────────────────────────────────────────

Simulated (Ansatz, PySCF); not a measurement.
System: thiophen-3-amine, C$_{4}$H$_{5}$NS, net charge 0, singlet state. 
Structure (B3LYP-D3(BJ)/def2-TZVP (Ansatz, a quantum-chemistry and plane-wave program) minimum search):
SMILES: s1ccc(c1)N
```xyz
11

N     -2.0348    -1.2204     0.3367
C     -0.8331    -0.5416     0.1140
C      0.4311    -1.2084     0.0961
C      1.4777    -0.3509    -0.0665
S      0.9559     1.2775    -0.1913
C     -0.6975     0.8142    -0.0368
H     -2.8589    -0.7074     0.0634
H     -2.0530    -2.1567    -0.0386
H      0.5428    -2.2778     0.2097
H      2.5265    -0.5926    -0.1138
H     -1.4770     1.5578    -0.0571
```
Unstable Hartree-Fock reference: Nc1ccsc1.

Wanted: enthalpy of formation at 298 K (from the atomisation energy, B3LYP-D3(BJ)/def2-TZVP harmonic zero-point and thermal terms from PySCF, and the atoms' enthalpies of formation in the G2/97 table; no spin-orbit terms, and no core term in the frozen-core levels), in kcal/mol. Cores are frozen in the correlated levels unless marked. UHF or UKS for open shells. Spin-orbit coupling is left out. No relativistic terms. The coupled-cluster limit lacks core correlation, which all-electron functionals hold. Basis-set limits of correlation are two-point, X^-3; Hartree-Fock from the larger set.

────────────────────────────────────────

### Work instruction
Would you write out all of the data exactly as given?

### Answer section
Simulated (Ansatz, PySCF); not a measurement.
System: thiophen-3-amine, C$_{4}$H$_{5}$NS, net charge 0, singlet state. 
Structure (B3LYP-D3(BJ)/def2-TZVP (Ansatz, a quantum-chemistry and plane-wave program) minimum search):
SMILES: s1ccc(c1)N
```xyz
11

N     -2.0348    -1.2204     0.3367
C     -0.8331    -0.5416     0.1140
C      0.4311    -1.2084     0.0961
C      1.4777    -0.3509    -0.0665
S      0.9559     1.2775    -0.1913
C     -0.6975     0.8142    -0.0368
H     -2.8589    -0.7074     0.0634
H     -2.0530    -2.1567    -0.0386
H      0.5428    -2.2778     0.2097
H      2.5265    -0.5926    -0.1138
H     -1.4770     1.5578    -0.0571
```
Unstable Hartree-Fock reference: Nc1ccsc1.

Wanted: enthalpy of formation at 298 K (from the atomisation energy, B3LYP-D3(BJ)/def2-TZVP harmonic zero-point and thermal terms from PySCF, and the atoms' enthalpies of formation in the G2/97 table; no spin-orbit terms, and no core term in the frozen-core levels), in kcal/mol. Cores are frozen in the correlated levels unless marked. UHF or UKS for open shells. Spin-orbit coupling is left out. No relativistic terms. The coupled-cluster limit lacks core correlation, which all-electron functionals hold. Basis-set limits of correlation are two-point, X^-3; Hartree-Fock from the larger set.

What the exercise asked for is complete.